Of the lines in the data below, write out exactly those from the one holding "The run converged." through the one holding "28 | band 29 |", both included.

========

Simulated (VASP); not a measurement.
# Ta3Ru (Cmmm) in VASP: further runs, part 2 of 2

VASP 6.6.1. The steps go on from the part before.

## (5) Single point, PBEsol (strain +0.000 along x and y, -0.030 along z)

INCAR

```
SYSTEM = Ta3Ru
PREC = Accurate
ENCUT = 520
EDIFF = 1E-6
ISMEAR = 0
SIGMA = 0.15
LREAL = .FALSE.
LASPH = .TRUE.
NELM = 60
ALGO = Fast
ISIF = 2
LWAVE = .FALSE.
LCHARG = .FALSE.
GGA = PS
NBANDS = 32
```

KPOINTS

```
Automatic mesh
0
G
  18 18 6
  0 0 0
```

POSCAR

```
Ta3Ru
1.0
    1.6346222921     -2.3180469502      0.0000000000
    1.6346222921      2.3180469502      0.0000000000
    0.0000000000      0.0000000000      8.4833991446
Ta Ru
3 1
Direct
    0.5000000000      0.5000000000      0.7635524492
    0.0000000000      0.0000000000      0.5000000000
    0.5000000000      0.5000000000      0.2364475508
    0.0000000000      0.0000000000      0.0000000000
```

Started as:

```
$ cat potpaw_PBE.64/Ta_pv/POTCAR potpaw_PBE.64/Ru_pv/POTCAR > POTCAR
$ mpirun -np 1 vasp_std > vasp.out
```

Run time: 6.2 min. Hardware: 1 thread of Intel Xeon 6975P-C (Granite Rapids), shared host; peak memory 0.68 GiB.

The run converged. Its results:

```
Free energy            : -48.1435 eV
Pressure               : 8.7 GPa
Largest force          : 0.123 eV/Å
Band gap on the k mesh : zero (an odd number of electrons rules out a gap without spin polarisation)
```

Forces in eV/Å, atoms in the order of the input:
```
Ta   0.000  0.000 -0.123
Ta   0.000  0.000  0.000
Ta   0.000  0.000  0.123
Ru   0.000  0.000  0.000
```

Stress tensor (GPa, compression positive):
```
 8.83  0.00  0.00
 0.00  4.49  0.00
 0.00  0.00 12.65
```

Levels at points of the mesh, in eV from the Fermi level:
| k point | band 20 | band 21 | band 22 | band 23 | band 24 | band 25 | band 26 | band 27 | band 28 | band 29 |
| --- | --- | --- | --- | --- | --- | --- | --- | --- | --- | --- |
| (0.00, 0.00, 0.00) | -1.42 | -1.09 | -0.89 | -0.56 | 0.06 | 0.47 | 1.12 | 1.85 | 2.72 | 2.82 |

========

_EXERCISE RESPONSE_.
The run converged. Its results:

```
Free energy            : -48.1435 eV
Pressure               : 8.7 GPa
Largest force          : 0.123 eV/Å
Band gap on the k mesh : zero (an odd number of electrons rules out a gap without spin polarisation)
```

Forces in eV/Å, atoms in the order of the input:
```
Ta   0.000  0.000 -0.123
Ta   0.000  0.000  0.000
Ta   0.000  0.000  0.123
Ru   0.000  0.000  0.000
```

Stress tensor (GPa, compression positive):
```
 8.83  0.00  0.00
 0.00  4.49  0.00
 0.00  0.00 12.65
```

Levels at points of the mesh, in eV from the Fermi level:
| k point | band 20 | band 21 | band 22 | band 23 | band 24 | band 25 | band 26 | band 27 | band 28 | band 29 |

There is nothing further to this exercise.